> **Provided records**:
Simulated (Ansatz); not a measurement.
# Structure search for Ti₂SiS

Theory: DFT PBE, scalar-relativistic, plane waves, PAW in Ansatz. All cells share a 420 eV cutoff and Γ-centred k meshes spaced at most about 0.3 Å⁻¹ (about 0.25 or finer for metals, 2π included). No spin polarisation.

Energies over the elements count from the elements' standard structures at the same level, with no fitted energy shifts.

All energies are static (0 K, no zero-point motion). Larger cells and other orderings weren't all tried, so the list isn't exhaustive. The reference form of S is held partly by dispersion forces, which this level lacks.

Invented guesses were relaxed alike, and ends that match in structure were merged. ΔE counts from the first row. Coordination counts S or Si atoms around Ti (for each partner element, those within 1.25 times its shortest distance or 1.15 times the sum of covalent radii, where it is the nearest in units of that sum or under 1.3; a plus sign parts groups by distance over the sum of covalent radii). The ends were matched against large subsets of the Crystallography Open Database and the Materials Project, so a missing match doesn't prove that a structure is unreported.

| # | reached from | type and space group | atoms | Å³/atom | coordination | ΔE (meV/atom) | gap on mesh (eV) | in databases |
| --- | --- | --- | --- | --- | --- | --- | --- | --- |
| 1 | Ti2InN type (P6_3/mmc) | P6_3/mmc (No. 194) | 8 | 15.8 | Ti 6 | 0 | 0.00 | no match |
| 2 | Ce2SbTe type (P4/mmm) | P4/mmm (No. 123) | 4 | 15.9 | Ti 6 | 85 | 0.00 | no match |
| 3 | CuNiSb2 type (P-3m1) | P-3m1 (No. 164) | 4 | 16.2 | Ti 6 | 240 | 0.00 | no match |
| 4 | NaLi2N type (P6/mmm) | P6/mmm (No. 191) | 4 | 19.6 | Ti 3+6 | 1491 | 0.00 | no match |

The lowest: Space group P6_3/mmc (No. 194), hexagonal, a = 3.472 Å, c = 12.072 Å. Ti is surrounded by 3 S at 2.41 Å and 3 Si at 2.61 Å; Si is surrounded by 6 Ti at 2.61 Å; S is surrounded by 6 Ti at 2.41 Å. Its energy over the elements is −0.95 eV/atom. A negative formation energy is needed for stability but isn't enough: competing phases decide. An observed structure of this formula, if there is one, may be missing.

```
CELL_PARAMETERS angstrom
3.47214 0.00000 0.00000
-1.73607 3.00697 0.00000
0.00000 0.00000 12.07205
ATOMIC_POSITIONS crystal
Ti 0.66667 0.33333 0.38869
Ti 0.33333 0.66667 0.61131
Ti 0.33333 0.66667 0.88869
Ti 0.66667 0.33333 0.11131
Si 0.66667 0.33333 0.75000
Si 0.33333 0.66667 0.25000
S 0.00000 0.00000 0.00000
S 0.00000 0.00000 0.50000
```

> **Exercise**:
Please copy only the lines between the first line of the entries and the line with "240 | 0.00 | no match |", keeping those two end lines as well, exactly as written.

> **Task answer**:
Simulated (Ansatz); not a measurement.
# Structure search for Ti₂SiS

Theory: DFT PBE, scalar-relativistic, plane waves, PAW in Ansatz. All cells share a 420 eV cutoff and Γ-centred k meshes spaced at most about 0.3 Å⁻¹ (about 0.25 or finer for metals, 2π included). No spin polarisation.

Energies over the elements count from the elements' standard structures at the same level, with no fitted energy shifts.

All energies are static (0 K, no zero-point motion). Larger cells and other orderings weren't all tried, so the list isn't exhaustive. The reference form of S is held partly by dispersion forces, which this level lacks.

Invented guesses were relaxed alike, and ends that match in structure were merged. ΔE counts from the first row. Coordination counts S or Si atoms around Ti (for each partner element, those within 1.25 times its shortest distance or 1.15 times the sum of covalent radii, where it is the nearest in units of that sum or under 1.3; a plus sign parts groups by distance over the sum of covalent radii). The ends were matched against large subsets of the Crystallography Open Database and the Materials Project, so a missing match doesn't prove that a structure is unreported.

| # | reached from | type and space group | atoms | Å³/atom | coordination | ΔE (meV/atom) | gap on mesh (eV) | in databases |
| --- | --- | --- | --- | --- | --- | --- | --- | --- |
| 1 | Ti2InN type (P6_3/mmc) | P6_3/mmc (No. 194) | 8 | 15.8 | Ti 6 | 0 | 0.00 | no match |
| 2 | Ce2SbTe type (P4/mmm) | P4/mmm (No. 123) | 4 | 15.9 | Ti 6 | 85 | 0.00 | no match |
| 3 | CuNiSb2 type (P-3m1) | P-3m1 (No. 164) | 4 | 16.2 | Ti 6 | 240 | 0.00 | no match |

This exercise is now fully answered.